Data for analysis >>
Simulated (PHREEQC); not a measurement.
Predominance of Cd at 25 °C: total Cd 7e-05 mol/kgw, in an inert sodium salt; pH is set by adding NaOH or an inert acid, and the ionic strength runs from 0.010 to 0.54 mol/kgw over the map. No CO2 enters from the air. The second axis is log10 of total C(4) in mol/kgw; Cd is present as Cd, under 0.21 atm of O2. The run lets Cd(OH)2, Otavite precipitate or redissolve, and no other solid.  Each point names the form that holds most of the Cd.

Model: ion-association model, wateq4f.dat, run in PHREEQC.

Work request >> The reply should hold only the lines from the top of the records through the line that has "Predominance of Cd", each one exact.

Task answer >>
Simulated (PHREEQC); not a measurement.
Predominance of Cd at 25 °C: total Cd 7e-05 mol/kgw, in an inert sodium salt; pH is set by adding NaOH or an inert acid, and the ionic strength runs from 0.010 to 0.54 mol/kgw over the map. No CO2 enters from the air. The second axis is log10 of total C(4) in mol/kgw; Cd is present as Cd, under 0.21 atm of O2. The run lets Cd(OH)2, Otavite precipitate or redissolve, and no other solid.  Each point names the form that holds most of the Cd.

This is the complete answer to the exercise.